Return all the entries word for word.

- [DATA EXCERPTS]:
↓

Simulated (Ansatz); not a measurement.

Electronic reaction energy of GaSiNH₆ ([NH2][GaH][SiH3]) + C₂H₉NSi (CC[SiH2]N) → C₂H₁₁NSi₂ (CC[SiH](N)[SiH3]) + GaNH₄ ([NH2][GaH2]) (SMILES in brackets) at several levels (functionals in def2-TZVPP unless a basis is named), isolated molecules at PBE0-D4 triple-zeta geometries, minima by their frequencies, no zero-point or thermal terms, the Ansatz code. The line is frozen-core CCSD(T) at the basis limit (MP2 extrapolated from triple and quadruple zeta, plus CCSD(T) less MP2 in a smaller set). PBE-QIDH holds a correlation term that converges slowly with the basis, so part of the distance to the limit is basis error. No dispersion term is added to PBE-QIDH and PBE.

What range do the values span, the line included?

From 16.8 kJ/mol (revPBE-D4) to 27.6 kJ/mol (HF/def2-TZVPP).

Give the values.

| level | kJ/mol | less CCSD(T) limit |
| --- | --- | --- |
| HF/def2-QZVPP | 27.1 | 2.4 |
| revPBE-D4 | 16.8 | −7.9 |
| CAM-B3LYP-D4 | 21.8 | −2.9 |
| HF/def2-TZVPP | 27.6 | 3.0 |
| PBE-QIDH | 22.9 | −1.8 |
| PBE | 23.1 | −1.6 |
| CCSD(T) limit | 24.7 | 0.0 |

↑

- [ANSWER SPACE]:
Simulated (Ansatz); not a measurement.

Electronic reaction energy of GaSiNH₆ ([NH2][GaH][SiH3]) + C₂H₉NSi (CC[SiH2]N) → C₂H₁₁NSi₂ (CC[SiH](N)[SiH3]) + GaNH₄ ([NH2][GaH2]) (SMILES in brackets) at several levels (functionals in def2-TZVPP unless a basis is named), isolated molecules at PBE0-D4 triple-zeta geometries, minima by their frequencies, no zero-point or thermal terms, the Ansatz code. The line is frozen-core CCSD(T) at the basis limit (MP2 extrapolated from triple and quadruple zeta, plus CCSD(T) less MP2 in a smaller set). PBE-QIDH holds a correlation term that converges slowly with the basis, so part of the distance to the limit is basis error. No dispersion term is added to PBE-QIDH and PBE.

What range do the values span, the line included?

From 16.8 kJ/mol (revPBE-D4) to 27.6 kJ/mol (HF/def2-TZVPP).

Give the values.

| level | kJ/mol | less CCSD(T) limit |
| --- | --- | --- |
| HF/def2-QZVPP | 27.1 | 2.4 |
| revPBE-D4 | 16.8 | −7.9 |
| CAM-B3LYP-D4 | 21.8 | −2.9 |
| HF/def2-TZVPP | 27.6 | 3.0 |
| PBE-QIDH | 22.9 | −1.8 |
| PBE | 23.1 | −1.6 |
| CCSD(T) limit | 24.7 | 0.0 |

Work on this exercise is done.